### REQUIRED ACTION
Up to and including the line containing "PAW puts the", please reproduce the lines of the listing below, starting from the top.

### DATA
—————

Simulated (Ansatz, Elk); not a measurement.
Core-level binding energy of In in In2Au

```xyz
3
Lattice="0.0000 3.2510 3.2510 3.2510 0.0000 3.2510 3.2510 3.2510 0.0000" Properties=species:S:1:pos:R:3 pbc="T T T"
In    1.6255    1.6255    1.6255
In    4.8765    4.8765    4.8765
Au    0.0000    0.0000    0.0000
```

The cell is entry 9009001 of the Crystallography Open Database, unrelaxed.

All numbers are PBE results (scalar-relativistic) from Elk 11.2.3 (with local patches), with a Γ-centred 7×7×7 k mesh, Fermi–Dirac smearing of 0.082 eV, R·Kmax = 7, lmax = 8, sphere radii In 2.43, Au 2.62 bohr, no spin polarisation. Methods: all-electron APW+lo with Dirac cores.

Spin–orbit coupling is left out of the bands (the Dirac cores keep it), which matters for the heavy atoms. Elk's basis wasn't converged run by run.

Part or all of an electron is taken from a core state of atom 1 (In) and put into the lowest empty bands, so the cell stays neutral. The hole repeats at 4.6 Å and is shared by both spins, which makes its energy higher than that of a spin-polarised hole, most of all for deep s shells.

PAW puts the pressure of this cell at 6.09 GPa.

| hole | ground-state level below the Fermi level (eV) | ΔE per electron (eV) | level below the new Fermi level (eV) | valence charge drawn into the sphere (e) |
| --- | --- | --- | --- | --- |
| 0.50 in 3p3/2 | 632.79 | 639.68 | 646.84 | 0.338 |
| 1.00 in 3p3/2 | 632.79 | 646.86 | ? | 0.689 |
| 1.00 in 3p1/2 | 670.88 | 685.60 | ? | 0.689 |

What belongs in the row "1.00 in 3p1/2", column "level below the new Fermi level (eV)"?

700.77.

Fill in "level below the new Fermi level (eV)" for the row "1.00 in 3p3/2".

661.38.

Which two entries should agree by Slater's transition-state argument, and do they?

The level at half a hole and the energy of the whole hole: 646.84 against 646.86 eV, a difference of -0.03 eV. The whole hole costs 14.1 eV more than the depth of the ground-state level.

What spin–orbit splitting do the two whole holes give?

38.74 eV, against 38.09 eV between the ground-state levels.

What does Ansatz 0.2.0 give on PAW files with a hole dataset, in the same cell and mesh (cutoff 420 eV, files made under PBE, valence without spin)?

—————

### EXERCISE RESPONSE
Simulated (Ansatz, Elk); not a measurement.
Core-level binding energy of In in In2Au

```xyz
3
Lattice="0.0000 3.2510 3.2510 3.2510 0.0000 3.2510 3.2510 3.2510 0.0000" Properties=species:S:1:pos:R:3 pbc="T T T"
In    1.6255    1.6255    1.6255
In    4.8765    4.8765    4.8765
Au    0.0000    0.0000    0.0000
```

The cell is entry 9009001 of the Crystallography Open Database, unrelaxed.

All numbers are PBE results (scalar-relativistic) from Elk 11.2.3 (with local patches), with a Γ-centred 7×7×7 k mesh, Fermi–Dirac smearing of 0.082 eV, R·Kmax = 7, lmax = 8, sphere radii In 2.43, Au 2.62 bohr, no spin polarisation. Methods: all-electron APW+lo with Dirac cores.

Spin–orbit coupling is left out of the bands (the Dirac cores keep it), which matters for the heavy atoms. Elk's basis wasn't converged run by run.

Part or all of an electron is taken from a core state of atom 1 (In) and put into the lowest empty bands, so the cell stays neutral. The hole repeats at 4.6 Å and is shared by both spins, which makes its energy higher than that of a spin-polarised hole, most of all for deep s shells.

PAW puts the pressure of this cell at 6.09 GPa.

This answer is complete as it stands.